────────────────────

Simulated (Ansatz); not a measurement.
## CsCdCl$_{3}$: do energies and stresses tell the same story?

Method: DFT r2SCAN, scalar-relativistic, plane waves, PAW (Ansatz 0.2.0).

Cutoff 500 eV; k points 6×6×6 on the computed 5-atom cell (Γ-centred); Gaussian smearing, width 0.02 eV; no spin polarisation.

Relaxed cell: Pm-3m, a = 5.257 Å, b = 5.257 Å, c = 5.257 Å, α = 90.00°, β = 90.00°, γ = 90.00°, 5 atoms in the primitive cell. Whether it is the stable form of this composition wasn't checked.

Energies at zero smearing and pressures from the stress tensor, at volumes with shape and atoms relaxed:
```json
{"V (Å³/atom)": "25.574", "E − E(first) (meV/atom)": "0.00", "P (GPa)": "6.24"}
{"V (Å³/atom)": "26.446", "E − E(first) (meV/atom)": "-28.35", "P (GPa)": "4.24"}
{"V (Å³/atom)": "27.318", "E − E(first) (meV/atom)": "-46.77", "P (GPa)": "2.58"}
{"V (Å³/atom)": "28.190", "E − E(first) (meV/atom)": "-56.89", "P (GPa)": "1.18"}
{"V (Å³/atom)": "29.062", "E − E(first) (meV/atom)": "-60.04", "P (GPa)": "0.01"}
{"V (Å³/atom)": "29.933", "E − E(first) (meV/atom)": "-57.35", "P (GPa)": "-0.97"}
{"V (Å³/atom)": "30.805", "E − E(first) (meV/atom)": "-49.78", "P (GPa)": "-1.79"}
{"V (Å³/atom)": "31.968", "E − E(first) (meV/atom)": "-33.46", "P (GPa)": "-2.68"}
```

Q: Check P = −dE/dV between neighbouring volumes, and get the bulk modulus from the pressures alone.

────────────────────

A word-for-word copy of the lines above from the one with "Method: DFT r2SCAN, scalar-relativistic, plane" through the one with "Cutoff 500 eV;", inclusive, is the only output wanted.

Method: DFT r2SCAN, scalar-relativistic, plane waves, PAW (Ansatz 0.2.0).

Cutoff 500 eV; k points 6×6×6 on the computed 5-atom cell (Γ-centred); Gaussian smearing, width 0.02 eV; no spin polarisation.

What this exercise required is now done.